• GIVEN INFORMATION:
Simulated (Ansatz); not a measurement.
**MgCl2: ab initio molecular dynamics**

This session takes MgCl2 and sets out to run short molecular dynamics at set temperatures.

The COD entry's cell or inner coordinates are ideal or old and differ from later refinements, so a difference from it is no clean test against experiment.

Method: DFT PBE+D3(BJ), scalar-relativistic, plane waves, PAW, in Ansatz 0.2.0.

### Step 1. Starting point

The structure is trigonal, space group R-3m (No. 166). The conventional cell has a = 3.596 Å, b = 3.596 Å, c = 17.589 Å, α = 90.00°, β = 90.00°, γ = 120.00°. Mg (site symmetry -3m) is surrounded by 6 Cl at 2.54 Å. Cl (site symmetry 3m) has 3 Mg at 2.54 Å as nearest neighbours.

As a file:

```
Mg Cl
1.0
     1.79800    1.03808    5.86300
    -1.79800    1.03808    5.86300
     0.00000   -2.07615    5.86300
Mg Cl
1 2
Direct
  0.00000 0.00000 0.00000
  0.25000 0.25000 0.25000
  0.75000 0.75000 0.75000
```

• REQUIRED ACTION: In the answer, give the lines from the first line of the data through the line with "### Step 1. Starting point", exactly as they appear and with no additions.

• YOUR SOLUTION:
Simulated (Ansatz); not a measurement.
**MgCl2: ab initio molecular dynamics**

This session takes MgCl2 and sets out to run short molecular dynamics at set temperatures.

The COD entry's cell or inner coordinates are ideal or old and differ from later refinements, so a difference from it is no clean test against experiment.

Method: DFT PBE+D3(BJ), scalar-relativistic, plane waves, PAW, in Ansatz 0.2.0.

### Step 1. Starting point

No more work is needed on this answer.